======== Source data

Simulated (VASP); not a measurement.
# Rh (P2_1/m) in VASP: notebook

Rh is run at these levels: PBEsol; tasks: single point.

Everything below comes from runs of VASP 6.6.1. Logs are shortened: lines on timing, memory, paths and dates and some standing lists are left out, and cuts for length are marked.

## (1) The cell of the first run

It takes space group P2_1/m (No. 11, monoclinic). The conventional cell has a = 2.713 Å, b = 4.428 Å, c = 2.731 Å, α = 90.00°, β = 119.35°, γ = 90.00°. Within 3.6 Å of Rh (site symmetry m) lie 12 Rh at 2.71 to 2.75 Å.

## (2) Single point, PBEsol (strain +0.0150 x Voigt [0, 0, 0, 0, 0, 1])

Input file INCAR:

================

[Required action]:
Your task is to set down only the lines that run from the opening of the listing to the line with "## (2) Single", both ends included, each unchanged.

[Solution]:
Simulated (VASP); not a measurement.
# Rh (P2_1/m) in VASP: notebook

Rh is run at these levels: PBEsol; tasks: single point.

Everything below comes from runs of VASP 6.6.1. Logs are shortened: lines on timing, memory, paths and dates and some standing lists are left out, and cuts for length are marked.

## (1) The cell of the first run

It takes space group P2_1/m (No. 11, monoclinic). The conventional cell has a = 2.713 Å, b = 4.428 Å, c = 2.731 Å, α = 90.00°, β = 119.35°, γ = 90.00°. Within 3.6 Å of Rh (site symmetry m) lie 12 Rh at 2.71 to 2.75 Å.

## (2) Single point, PBEsol (strain +0.0150 x Voigt [0, 0, 0, 0, 0, 1])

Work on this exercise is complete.